- _Work task_
Give an exact reproduction of all the lines in the listing.

Provided data section start

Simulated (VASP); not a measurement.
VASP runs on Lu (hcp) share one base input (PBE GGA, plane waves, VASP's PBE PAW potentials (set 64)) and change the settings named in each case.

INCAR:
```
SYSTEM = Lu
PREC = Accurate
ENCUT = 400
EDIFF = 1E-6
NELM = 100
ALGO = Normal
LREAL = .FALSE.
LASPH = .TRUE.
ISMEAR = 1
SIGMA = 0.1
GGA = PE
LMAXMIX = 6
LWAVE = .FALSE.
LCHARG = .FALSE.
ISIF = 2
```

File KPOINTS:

Provided data section end

- _Response_
Simulated (VASP); not a measurement.
VASP runs on Lu (hcp) share one base input (PBE GGA, plane waves, VASP's PBE PAW potentials (set 64)) and change the settings named in each case.

INCAR:
```
SYSTEM = Lu
PREC = Accurate
ENCUT = 400
EDIFF = 1E-6
NELM = 100
ALGO = Normal
LREAL = .FALSE.
LASPH = .TRUE.
ISMEAR = 1
SIGMA = 0.1
GGA = PE
LMAXMIX = 6
LWAVE = .FALSE.
LCHARG = .FALSE.
ISIF = 2
```

File KPOINTS:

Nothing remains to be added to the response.